Required action
Take the records below and retype them line by line, from the first line through the one containing "12 × 12 × 1 |"; stop there.

Records shown
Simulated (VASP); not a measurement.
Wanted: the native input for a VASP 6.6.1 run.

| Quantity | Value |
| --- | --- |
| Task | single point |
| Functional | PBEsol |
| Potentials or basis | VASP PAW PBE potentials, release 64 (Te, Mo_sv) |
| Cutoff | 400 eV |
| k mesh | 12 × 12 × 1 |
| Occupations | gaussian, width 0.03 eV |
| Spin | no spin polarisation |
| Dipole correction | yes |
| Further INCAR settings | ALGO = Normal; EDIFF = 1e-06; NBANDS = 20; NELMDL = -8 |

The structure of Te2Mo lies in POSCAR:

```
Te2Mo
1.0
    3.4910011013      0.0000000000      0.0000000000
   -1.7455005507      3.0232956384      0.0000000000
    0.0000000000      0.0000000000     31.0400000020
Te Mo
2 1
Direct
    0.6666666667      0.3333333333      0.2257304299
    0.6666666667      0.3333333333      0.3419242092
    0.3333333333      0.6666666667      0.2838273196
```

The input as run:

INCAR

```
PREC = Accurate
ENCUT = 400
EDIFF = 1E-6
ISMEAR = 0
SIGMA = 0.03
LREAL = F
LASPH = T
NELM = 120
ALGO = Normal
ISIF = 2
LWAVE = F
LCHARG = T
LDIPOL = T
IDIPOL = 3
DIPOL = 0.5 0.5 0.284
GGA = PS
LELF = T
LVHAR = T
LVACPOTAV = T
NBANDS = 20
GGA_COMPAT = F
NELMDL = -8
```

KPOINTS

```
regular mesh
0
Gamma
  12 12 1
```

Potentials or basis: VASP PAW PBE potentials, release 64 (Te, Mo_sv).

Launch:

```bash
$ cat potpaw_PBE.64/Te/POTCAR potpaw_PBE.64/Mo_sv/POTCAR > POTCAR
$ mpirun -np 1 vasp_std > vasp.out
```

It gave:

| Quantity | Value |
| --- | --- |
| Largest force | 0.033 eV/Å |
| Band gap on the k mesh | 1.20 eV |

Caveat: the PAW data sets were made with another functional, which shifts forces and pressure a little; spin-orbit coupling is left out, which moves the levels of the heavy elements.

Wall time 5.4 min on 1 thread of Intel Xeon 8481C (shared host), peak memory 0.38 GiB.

Written response
Simulated (VASP); not a measurement.
Wanted: the native input for a VASP 6.6.1 run.

| Quantity | Value |
| --- | --- |
| Task | single point |
| Functional | PBEsol |
| Potentials or basis | VASP PAW PBE potentials, release 64 (Te, Mo_sv) |
| Cutoff | 400 eV |
| k mesh | 12 × 12 × 1 |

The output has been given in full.